* [TASK ITEM] The records below need to be copied in full. Match them exactly.

* [DATA FOR REVIEW]
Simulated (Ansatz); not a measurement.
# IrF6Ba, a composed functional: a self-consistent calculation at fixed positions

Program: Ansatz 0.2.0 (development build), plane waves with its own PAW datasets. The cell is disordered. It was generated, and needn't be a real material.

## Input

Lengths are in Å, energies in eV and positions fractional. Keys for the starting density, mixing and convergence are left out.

* [YOUR RESPONSE]
Simulated (Ansatz); not a measurement.
# IrF6Ba, a composed functional: a self-consistent calculation at fixed positions

Program: Ansatz 0.2.0 (development build), plane waves with its own PAW datasets. The cell is disordered. It was generated, and needn't be a real material.

## Input

Lengths are in Å, energies in eV and positions fractional. Keys for the starting density, mixing and convergence are left out.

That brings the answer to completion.